* Data supplied *
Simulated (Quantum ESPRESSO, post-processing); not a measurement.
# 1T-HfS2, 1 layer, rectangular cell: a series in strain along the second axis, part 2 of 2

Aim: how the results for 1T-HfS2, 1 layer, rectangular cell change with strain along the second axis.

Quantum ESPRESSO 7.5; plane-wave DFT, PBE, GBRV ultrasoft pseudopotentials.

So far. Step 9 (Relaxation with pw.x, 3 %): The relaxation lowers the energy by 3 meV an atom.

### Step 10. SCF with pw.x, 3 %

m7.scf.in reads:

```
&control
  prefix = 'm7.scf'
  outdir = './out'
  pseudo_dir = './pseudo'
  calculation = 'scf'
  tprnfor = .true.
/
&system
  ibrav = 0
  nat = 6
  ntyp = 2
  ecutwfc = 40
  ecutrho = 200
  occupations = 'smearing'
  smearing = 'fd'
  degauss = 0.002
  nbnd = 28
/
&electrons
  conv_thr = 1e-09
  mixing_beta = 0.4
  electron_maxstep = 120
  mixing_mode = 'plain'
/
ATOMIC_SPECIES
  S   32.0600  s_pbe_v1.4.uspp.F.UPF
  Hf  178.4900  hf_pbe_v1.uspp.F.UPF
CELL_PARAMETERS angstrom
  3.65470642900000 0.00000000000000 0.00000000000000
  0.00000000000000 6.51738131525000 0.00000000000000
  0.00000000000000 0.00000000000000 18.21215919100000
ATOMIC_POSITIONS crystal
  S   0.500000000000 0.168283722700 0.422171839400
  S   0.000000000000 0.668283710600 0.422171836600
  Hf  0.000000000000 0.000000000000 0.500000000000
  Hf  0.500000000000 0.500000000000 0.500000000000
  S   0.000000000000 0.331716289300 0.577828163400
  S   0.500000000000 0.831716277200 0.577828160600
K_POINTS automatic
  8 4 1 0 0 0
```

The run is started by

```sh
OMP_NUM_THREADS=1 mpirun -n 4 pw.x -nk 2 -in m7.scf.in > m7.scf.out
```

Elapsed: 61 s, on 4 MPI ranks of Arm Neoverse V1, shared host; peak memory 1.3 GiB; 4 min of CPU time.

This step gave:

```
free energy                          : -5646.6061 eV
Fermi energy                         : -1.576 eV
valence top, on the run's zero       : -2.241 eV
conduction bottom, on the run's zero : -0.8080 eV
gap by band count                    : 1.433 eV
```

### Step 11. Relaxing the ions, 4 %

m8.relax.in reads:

* Work task *
Word for word, reproduce the lines of the listing from the first one through the line containing "Quantum ESPRESSO 7.5;", and no more.

* Answer area *
Simulated (Quantum ESPRESSO, post-processing); not a measurement.
# 1T-HfS2, 1 layer, rectangular cell: a series in strain along the second axis, part 2 of 2

Aim: how the results for 1T-HfS2, 1 layer, rectangular cell change with strain along the second axis.

Quantum ESPRESSO 7.5; plane-wave DFT, PBE, GBRV ultrasoft pseudopotentials.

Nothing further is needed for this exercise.